**Task item**
Repeat the lines of the data that follow, please, starting at the first and stopping after the one with "Change from the".

**Data provided**
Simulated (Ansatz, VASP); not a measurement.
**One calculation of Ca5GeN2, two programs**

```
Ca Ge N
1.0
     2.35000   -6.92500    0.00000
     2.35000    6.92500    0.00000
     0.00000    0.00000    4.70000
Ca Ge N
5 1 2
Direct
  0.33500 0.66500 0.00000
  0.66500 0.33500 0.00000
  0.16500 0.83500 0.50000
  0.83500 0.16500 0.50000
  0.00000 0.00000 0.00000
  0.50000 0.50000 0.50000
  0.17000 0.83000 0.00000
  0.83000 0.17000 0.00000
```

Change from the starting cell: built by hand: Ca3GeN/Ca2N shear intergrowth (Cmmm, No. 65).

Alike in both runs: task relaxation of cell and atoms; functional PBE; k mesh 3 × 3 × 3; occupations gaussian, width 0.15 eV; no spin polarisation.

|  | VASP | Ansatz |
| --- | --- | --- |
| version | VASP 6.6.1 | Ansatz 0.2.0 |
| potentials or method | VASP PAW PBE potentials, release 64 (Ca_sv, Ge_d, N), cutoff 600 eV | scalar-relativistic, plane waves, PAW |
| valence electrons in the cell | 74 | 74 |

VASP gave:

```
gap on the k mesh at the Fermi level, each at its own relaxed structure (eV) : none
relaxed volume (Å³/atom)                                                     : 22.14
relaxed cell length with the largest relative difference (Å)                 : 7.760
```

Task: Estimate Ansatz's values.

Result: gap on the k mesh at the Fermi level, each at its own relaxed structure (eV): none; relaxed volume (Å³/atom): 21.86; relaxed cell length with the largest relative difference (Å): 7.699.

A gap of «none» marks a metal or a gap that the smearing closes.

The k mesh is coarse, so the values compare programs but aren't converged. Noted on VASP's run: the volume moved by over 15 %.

**Reply**
Simulated (Ansatz, VASP); not a measurement.
**One calculation of Ca5GeN2, two programs**

```
Ca Ge N
1.0
     2.35000   -6.92500    0.00000
     2.35000    6.92500    0.00000
     0.00000    0.00000    4.70000
Ca Ge N
5 1 2
Direct
  0.33500 0.66500 0.00000
  0.66500 0.33500 0.00000
  0.16500 0.83500 0.50000
  0.83500 0.16500 0.50000
  0.00000 0.00000 0.00000
  0.50000 0.50000 0.50000
  0.17000 0.83000 0.00000
  0.83000 0.17000 0.00000
```

Change from the starting cell: built by hand: Ca3GeN/Ca2N shear intergrowth (Cmmm, No. 65).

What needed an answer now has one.